**WORK ORDER:**
The answer must be the full set of records, repeated exactly.

**INFORMATION SHOWN:**
-- Opening Marker --

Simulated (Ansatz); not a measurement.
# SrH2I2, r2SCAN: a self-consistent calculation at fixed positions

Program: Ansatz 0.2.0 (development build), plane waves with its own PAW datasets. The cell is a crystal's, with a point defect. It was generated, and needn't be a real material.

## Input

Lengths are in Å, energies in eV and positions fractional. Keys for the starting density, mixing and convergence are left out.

-- Closing Marker --

**TASK RESULT:**
Simulated (Ansatz); not a measurement.
# SrH2I2, r2SCAN: a self-consistent calculation at fixed positions

Program: Ansatz 0.2.0 (development build), plane waves with its own PAW datasets. The cell is a crystal's, with a point defect. It was generated, and needn't be a real material.

## Input

Lengths are in Å, energies in eV and positions fractional. Keys for the starting density, mixing and convergence are left out.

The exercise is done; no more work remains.